TASK ITEM
Go through the records line by line from the top and repeat each one exactly, ending with the line that contains "the space group.".

STORED DATA
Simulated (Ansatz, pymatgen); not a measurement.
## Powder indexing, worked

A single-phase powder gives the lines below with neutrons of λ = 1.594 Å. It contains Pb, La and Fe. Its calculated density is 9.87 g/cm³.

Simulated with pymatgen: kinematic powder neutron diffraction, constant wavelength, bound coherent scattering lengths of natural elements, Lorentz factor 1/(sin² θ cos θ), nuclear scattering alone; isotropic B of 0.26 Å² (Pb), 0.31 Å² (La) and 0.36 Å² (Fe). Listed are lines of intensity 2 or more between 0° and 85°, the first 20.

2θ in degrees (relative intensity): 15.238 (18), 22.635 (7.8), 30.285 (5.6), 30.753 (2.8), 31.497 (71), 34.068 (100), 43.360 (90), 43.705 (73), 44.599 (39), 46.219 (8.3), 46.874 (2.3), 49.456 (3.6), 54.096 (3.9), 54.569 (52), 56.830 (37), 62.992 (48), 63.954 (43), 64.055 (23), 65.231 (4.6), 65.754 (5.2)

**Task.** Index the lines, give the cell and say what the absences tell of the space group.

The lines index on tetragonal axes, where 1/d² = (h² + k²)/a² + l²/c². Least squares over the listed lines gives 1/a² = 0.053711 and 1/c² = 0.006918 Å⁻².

ANSWER SPACE
Simulated (Ansatz, pymatgen); not a measurement.
## Powder indexing, worked

A single-phase powder gives the lines below with neutrons of λ = 1.594 Å. It contains Pb, La and Fe. Its calculated density is 9.87 g/cm³.

Simulated with pymatgen: kinematic powder neutron diffraction, constant wavelength, bound coherent scattering lengths of natural elements, Lorentz factor 1/(sin² θ cos θ), nuclear scattering alone; isotropic B of 0.26 Å² (Pb), 0.31 Å² (La) and 0.36 Å² (Fe). Listed are lines of intensity 2 or more between 0° and 85°, the first 20.

2θ in degrees (relative intensity): 15.238 (18), 22.635 (7.8), 30.285 (5.6), 30.753 (2.8), 31.497 (71), 34.068 (100), 43.360 (90), 43.705 (73), 44.599 (39), 46.219 (8.3), 46.874 (2.3), 49.456 (3.6), 54.096 (3.9), 54.569 (52), 56.830 (37), 62.992 (48), 63.954 (43), 64.055 (23), 65.231 (4.6), 65.754 (5.2)

**Task.** Index the lines, give the cell and say what the absences tell of the space group.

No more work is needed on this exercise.